▸ WORK ITEM: Start at the line in the entries below that contains "Changing the gap", stop at the line that contains "One-dimensional transport from", and output exactly the lines in that span, both ends included.

▸ SOURCE MATERIAL:
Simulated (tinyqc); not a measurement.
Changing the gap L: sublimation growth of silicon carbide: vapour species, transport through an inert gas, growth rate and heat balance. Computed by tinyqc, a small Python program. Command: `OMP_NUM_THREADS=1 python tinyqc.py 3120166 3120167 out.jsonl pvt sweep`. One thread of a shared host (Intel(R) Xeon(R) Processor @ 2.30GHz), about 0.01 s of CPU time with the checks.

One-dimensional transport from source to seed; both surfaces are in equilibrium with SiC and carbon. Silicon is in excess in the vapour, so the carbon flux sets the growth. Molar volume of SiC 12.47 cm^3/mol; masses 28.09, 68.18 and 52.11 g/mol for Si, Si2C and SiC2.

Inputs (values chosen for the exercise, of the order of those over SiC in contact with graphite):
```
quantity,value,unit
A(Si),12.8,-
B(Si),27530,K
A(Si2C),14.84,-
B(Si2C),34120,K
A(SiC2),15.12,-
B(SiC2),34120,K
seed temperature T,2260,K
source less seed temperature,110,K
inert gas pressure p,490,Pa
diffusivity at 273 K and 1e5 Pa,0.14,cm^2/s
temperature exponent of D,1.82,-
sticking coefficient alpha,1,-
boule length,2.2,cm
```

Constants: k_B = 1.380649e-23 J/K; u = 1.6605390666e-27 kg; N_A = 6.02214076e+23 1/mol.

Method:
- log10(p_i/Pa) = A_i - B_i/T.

▸ YOUR RESPONSE:
Changing the gap L: sublimation growth of silicon carbide: vapour species, transport through an inert gas, growth rate and heat balance. Computed by tinyqc, a small Python program. Command: `OMP_NUM_THREADS=1 python tinyqc.py 3120166 3120167 out.jsonl pvt sweep`. One thread of a shared host (Intel(R) Xeon(R) Processor @ 2.30GHz), about 0.01 s of CPU time with the checks.

One-dimensional transport from source to seed; both surfaces are in equilibrium with SiC and carbon. Silicon is in excess in the vapour, so the carbon flux sets the growth. Molar volume of SiC 12.47 cm^3/mol; masses 28.09, 68.18 and 52.11 g/mol for Si, Si2C and SiC2.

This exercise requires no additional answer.